§ Dataset excerpts:
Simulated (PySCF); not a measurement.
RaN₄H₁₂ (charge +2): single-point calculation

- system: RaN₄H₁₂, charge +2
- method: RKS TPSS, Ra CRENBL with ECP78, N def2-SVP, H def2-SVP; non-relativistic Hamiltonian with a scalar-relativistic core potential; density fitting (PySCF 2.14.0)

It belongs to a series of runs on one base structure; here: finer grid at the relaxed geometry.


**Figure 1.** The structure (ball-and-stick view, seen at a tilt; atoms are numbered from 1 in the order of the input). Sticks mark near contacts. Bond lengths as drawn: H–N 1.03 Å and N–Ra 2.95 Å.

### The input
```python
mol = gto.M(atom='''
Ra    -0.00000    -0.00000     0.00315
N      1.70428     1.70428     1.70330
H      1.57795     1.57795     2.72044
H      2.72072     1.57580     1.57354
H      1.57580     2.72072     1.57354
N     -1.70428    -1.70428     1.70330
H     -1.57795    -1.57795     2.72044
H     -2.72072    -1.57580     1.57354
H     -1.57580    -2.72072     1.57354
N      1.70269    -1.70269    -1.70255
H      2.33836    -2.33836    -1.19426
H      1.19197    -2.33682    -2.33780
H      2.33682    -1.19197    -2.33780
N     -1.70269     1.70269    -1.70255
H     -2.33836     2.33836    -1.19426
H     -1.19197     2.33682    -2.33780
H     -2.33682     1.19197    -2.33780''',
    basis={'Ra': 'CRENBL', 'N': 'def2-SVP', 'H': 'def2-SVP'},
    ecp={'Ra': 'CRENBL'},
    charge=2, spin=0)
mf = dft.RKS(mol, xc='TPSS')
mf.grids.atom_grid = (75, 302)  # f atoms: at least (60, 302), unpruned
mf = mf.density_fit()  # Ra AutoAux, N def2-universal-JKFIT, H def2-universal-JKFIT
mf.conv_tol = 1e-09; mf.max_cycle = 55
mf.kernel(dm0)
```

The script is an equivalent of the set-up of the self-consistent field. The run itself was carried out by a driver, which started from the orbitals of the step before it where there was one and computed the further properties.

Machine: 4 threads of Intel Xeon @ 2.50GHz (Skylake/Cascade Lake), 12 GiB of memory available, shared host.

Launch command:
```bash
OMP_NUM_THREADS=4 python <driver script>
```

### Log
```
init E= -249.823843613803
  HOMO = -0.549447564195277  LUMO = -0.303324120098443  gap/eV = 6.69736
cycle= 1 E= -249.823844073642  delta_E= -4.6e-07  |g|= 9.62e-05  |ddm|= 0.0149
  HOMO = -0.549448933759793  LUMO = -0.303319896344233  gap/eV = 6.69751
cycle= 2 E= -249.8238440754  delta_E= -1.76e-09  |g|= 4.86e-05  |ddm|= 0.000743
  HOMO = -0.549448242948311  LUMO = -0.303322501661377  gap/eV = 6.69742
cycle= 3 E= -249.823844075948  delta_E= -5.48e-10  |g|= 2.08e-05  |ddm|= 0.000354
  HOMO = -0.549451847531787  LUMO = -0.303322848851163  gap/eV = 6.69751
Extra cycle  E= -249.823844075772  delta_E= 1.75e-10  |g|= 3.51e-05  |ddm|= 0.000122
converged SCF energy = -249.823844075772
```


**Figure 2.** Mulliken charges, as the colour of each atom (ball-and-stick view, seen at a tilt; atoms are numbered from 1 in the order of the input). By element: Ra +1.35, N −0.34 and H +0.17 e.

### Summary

§ Work order: Set every line down again exactly. Begin with the first line of the entries and finish with the line containing "It belongs to".

§ Task answer:
Simulated (PySCF); not a measurement.
RaN₄H₁₂ (charge +2): single-point calculation

- system: RaN₄H₁₂, charge +2
- method: RKS TPSS, Ra CRENBL with ECP78, N def2-SVP, H def2-SVP; non-relativistic Hamiltonian with a scalar-relativistic core potential; density fitting (PySCF 2.14.0)

It belongs to a series of runs on one base structure; here: finer grid at the relaxed geometry.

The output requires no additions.